= Exercise =
Exact copies of all the entries are needed.

Listed records Block Start

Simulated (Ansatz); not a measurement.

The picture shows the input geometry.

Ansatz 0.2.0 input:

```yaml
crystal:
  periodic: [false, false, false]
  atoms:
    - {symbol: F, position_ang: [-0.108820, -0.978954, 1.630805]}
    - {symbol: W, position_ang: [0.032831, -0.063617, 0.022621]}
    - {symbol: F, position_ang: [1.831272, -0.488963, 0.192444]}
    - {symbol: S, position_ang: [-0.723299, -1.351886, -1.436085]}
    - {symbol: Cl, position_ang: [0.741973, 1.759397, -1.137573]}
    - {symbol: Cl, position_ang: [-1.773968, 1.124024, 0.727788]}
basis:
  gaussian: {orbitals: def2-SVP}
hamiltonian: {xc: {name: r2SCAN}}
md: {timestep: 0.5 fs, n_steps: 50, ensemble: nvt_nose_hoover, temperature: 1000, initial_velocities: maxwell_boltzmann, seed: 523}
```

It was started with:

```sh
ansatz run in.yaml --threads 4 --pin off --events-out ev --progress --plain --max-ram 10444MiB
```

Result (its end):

Listed records Block End

= Reply =
Simulated (Ansatz); not a measurement.

The picture shows the input geometry.

Ansatz 0.2.0 input:

```yaml
crystal:
  periodic: [false, false, false]
  atoms:
    - {symbol: F, position_ang: [-0.108820, -0.978954, 1.630805]}
    - {symbol: W, position_ang: [0.032831, -0.063617, 0.022621]}
    - {symbol: F, position_ang: [1.831272, -0.488963, 0.192444]}
    - {symbol: S, position_ang: [-0.723299, -1.351886, -1.436085]}
    - {symbol: Cl, position_ang: [0.741973, 1.759397, -1.137573]}
    - {symbol: Cl, position_ang: [-1.773968, 1.124024, 0.727788]}
basis:
  gaussian: {orbitals: def2-SVP}
hamiltonian: {xc: {name: r2SCAN}}
md: {timestep: 0.5 fs, n_steps: 50, ensemble: nvt_nose_hoover, temperature: 1000, initial_velocities: maxwell_boltzmann, seed: 523}
```

It was started with:

```sh
ansatz run in.yaml --threads 4 --pin off --events-out ev --progress --plain --max-ram 10444MiB
```

Result (its end):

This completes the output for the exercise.